→ Extracted entries:
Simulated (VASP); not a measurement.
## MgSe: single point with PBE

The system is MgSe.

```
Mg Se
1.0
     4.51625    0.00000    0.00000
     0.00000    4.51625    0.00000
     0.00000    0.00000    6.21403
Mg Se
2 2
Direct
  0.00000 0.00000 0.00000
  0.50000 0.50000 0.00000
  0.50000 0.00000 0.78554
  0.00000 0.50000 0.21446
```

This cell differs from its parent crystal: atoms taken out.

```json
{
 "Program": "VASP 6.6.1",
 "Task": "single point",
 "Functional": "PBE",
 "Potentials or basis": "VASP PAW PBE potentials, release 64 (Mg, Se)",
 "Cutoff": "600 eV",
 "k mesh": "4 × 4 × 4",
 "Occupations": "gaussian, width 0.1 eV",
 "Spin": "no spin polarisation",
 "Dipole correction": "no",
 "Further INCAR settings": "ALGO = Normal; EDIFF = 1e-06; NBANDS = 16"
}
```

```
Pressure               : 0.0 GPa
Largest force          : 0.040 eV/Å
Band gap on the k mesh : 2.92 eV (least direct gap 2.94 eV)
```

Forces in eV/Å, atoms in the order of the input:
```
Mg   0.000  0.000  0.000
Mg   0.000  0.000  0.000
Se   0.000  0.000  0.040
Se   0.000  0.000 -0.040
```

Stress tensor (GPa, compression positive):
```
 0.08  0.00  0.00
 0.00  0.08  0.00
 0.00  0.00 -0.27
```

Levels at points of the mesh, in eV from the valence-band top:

→ Task item: Write out every line of the data again, exactly as it reads.

→ Expected answer:
Simulated (VASP); not a measurement.
## MgSe: single point with PBE

The system is MgSe.

```
Mg Se
1.0
     4.51625    0.00000    0.00000
     0.00000    4.51625    0.00000
     0.00000    0.00000    6.21403
Mg Se
2 2
Direct
  0.00000 0.00000 0.00000
  0.50000 0.50000 0.00000
  0.50000 0.00000 0.78554
  0.00000 0.50000 0.21446
```

This cell differs from its parent crystal: atoms taken out.

```json
{
 "Program": "VASP 6.6.1",
 "Task": "single point",
 "Functional": "PBE",
 "Potentials or basis": "VASP PAW PBE potentials, release 64 (Mg, Se)",
 "Cutoff": "600 eV",
 "k mesh": "4 × 4 × 4",
 "Occupations": "gaussian, width 0.1 eV",
 "Spin": "no spin polarisation",
 "Dipole correction": "no",
 "Further INCAR settings": "ALGO = Normal; EDIFF = 1e-06; NBANDS = 16"
}
```

```
Pressure               : 0.0 GPa
Largest force          : 0.040 eV/Å
Band gap on the k mesh : 2.92 eV (least direct gap 2.94 eV)
```

Forces in eV/Å, atoms in the order of the input:
```
Mg   0.000  0.000  0.000
Mg   0.000  0.000  0.000
Se   0.000  0.000  0.040
Se   0.000  0.000 -0.040
```

Stress tensor (GPa, compression positive):
```
 0.08  0.00  0.00
 0.00  0.08  0.00
 0.00  0.00 -0.27
```

Levels at points of the mesh, in eV from the valence-band top:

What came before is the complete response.